WORK INSTRUCTION: Could you restate all of the entries, word for word?

· · · ·

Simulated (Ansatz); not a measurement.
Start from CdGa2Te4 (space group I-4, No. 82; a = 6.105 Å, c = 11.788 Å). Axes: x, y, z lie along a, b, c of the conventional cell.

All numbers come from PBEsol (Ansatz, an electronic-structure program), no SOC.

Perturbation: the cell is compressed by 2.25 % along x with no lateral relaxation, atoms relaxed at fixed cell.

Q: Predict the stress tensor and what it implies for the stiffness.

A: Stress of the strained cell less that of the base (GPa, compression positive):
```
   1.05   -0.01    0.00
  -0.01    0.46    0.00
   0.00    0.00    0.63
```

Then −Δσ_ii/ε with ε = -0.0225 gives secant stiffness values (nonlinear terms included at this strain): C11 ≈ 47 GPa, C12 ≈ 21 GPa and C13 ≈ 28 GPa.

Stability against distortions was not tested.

· · · ·

WRITTEN ANSWER:
Simulated (Ansatz); not a measurement.
Start from CdGa2Te4 (space group I-4, No. 82; a = 6.105 Å, c = 11.788 Å). Axes: x, y, z lie along a, b, c of the conventional cell.

All numbers come from PBEsol (Ansatz, an electronic-structure program), no SOC.

Perturbation: the cell is compressed by 2.25 % along x with no lateral relaxation, atoms relaxed at fixed cell.

Q: Predict the stress tensor and what it implies for the stiffness.

A: Stress of the strained cell less that of the base (GPa, compression positive):
```
   1.05   -0.01    0.00
  -0.01    0.46    0.00
   0.00    0.00    0.63
```

Then −Δσ_ii/ε with ε = -0.0225 gives secant stiffness values (nonlinear terms included at this strain): C11 ≈ 47 GPa, C12 ≈ 21 GPa and C13 ≈ 28 GPa.

Stability against distortions was not tested.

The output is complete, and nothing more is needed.